■ DATA EXTRACT:
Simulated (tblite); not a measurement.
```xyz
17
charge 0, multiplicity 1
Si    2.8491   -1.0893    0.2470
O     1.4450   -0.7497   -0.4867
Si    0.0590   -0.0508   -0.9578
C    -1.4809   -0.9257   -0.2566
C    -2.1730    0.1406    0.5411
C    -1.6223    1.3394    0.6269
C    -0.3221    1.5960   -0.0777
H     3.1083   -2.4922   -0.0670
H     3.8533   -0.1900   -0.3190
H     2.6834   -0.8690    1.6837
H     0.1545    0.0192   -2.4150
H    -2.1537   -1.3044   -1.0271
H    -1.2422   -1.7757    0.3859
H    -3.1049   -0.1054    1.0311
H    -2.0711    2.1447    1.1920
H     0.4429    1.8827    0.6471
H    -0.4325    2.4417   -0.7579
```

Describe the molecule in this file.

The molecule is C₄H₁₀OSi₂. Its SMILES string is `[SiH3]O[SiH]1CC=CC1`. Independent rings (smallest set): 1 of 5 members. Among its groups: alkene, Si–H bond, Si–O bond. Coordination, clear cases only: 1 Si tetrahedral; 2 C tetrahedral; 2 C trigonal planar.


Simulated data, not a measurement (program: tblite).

■ WORK ITEM: Go through the listing and transcribe all of it exactly.

■ TASK RESPONSE:
Simulated (tblite); not a measurement.
```xyz
17
charge 0, multiplicity 1
Si    2.8491   -1.0893    0.2470
O     1.4450   -0.7497   -0.4867
Si    0.0590   -0.0508   -0.9578
C    -1.4809   -0.9257   -0.2566
C    -2.1730    0.1406    0.5411
C    -1.6223    1.3394    0.6269
C    -0.3221    1.5960   -0.0777
H     3.1083   -2.4922   -0.0670
H     3.8533   -0.1900   -0.3190
H     2.6834   -0.8690    1.6837
H     0.1545    0.0192   -2.4150
H    -2.1537   -1.3044   -1.0271
H    -1.2422   -1.7757    0.3859
H    -3.1049   -0.1054    1.0311
H    -2.0711    2.1447    1.1920
H     0.4429    1.8827    0.6471
H    -0.4325    2.4417   -0.7579
```

Describe the molecule in this file.

The molecule is C₄H₁₀OSi₂. Its SMILES string is `[SiH3]O[SiH]1CC=CC1`. Independent rings (smallest set): 1 of 5 members. Among its groups: alkene, Si–H bond, Si–O bond. Coordination, clear cases only: 1 Si tetrahedral; 2 C tetrahedral; 2 C trigonal planar.


Simulated data, not a measurement (program: tblite).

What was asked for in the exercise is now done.